◆ Activity ◆
Each line below must be printed again exactly.

◆ Material shown ◆
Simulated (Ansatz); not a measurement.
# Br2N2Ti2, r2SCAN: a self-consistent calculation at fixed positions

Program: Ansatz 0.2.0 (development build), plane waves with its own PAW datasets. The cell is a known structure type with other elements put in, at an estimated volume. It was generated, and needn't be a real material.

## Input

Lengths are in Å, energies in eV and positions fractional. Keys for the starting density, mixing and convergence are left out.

◆ Exercise output ◆
Simulated (Ansatz); not a measurement.
# Br2N2Ti2, r2SCAN: a self-consistent calculation at fixed positions

Program: Ansatz 0.2.0 (development build), plane waves with its own PAW datasets. The cell is a known structure type with other elements put in, at an estimated volume. It was generated, and needn't be a real material.

## Input

Lengths are in Å, energies in eV and positions fractional. Keys for the starting density, mixing and convergence are left out.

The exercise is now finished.